→ Work request: Return the full listing, keeping every line exactly as it is.

------------------------

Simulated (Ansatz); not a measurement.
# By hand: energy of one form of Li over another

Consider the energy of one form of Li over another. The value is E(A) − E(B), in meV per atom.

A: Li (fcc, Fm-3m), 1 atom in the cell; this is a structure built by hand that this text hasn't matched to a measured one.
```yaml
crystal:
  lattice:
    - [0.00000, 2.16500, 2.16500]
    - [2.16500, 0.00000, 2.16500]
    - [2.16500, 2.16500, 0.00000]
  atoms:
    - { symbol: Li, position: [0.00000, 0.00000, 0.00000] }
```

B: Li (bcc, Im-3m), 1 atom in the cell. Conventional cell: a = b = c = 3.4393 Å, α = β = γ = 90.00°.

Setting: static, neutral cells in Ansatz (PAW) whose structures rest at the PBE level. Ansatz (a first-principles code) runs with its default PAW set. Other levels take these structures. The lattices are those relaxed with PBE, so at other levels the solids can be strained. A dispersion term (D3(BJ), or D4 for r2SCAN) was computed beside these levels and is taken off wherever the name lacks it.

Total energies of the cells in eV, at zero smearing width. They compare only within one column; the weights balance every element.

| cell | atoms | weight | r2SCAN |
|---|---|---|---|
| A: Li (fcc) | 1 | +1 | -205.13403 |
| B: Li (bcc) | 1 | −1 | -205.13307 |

------------------------

→ Task solution:
Simulated (Ansatz); not a measurement.
# By hand: energy of one form of Li over another

Consider the energy of one form of Li over another. The value is E(A) − E(B), in meV per atom.

A: Li (fcc, Fm-3m), 1 atom in the cell; this is a structure built by hand that this text hasn't matched to a measured one.
```yaml
crystal:
  lattice:
    - [0.00000, 2.16500, 2.16500]
    - [2.16500, 0.00000, 2.16500]
    - [2.16500, 2.16500, 0.00000]
  atoms:
    - { symbol: Li, position: [0.00000, 0.00000, 0.00000] }
```

B: Li (bcc, Im-3m), 1 atom in the cell. Conventional cell: a = b = c = 3.4393 Å, α = β = γ = 90.00°.

Setting: static, neutral cells in Ansatz (PAW) whose structures rest at the PBE level. Ansatz (a first-principles code) runs with its default PAW set. Other levels take these structures. The lattices are those relaxed with PBE, so at other levels the solids can be strained. A dispersion term (D3(BJ), or D4 for r2SCAN) was computed beside these levels and is taken off wherever the name lacks it.

Total energies of the cells in eV, at zero smearing width. They compare only within one column; the weights balance every element.

| cell | atoms | weight | r2SCAN |
|---|---|---|---|
| A: Li (fcc) | 1 | +1 | -205.13403 |
| B: Li (bcc) | 1 | −1 | -205.13307 |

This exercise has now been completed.